* * * * * * *
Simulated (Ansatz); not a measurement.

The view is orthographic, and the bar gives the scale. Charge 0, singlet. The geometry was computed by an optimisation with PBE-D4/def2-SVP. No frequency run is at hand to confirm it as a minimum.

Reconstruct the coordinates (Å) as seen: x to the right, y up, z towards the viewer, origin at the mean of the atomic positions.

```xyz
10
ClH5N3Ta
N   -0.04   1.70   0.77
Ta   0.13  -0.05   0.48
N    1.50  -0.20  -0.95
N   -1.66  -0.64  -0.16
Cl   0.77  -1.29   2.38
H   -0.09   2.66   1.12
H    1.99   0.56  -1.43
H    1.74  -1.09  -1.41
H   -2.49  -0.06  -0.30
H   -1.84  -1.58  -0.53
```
* * * * * * *

**Required action:** The first line of the listing above through the line containing "The view is": print exactly that, both ends included.

**Reply:**
Simulated (Ansatz); not a measurement.

The view is orthographic, and the bar gives the scale. Charge 0, singlet. The geometry was computed by an optimisation with PBE-D4/def2-SVP. No frequency run is at hand to confirm it as a minimum.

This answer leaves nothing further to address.